# [Work order]
Below this line is the material. Write out only its lines from the one containing "no spin polarisation" through the one containing "NBANDS = 104", both kept, exactly.

# [Information]
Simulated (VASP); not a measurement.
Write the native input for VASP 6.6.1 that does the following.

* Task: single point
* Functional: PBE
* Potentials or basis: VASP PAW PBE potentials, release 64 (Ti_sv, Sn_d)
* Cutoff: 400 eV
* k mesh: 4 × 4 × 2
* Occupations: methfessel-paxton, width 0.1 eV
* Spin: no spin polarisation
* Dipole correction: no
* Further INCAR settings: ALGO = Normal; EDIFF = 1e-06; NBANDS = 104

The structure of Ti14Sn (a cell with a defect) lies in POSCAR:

# [Your response]
* Spin: no spin polarisation
* Dipole correction: no
* Further INCAR settings: ALGO = Normal; EDIFF = 1e-06; NBANDS = 104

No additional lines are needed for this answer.